Raw data:
- - -

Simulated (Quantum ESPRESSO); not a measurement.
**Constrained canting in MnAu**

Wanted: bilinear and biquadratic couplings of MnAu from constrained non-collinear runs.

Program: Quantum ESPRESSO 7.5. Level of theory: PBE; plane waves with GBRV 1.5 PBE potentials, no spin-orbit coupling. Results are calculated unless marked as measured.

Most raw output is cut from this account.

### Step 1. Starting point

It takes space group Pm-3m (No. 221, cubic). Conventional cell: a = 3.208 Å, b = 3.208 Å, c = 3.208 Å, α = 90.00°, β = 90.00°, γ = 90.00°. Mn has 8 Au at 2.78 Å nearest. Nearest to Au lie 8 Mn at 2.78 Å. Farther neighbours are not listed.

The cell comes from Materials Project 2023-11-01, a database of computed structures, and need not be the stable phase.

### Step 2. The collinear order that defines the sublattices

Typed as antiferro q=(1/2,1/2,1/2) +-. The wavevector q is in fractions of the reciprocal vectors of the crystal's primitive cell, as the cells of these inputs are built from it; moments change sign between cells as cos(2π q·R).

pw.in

- - -

Every line of the data must appear again in the answer, exactly as written.

Simulated (Quantum ESPRESSO); not a measurement.
**Constrained canting in MnAu**

Wanted: bilinear and biquadratic couplings of MnAu from constrained non-collinear runs.

Program: Quantum ESPRESSO 7.5. Level of theory: PBE; plane waves with GBRV 1.5 PBE potentials, no spin-orbit coupling. Results are calculated unless marked as measured.

Most raw output is cut from this account.

### Step 1. Starting point

It takes space group Pm-3m (No. 221, cubic). Conventional cell: a = 3.208 Å, b = 3.208 Å, c = 3.208 Å, α = 90.00°, β = 90.00°, γ = 90.00°. Mn has 8 Au at 2.78 Å nearest. Nearest to Au lie 8 Mn at 2.78 Å. Farther neighbours are not listed.

The cell comes from Materials Project 2023-11-01, a database of computed structures, and need not be the stable phase.

### Step 2. The collinear order that defines the sublattices

Typed as antiferro q=(1/2,1/2,1/2) +-. The wavevector q is in fractions of the reciprocal vectors of the crystal's primitive cell, as the cells of these inputs are built from it; moments change sign between cells as cos(2π q·R).

pw.in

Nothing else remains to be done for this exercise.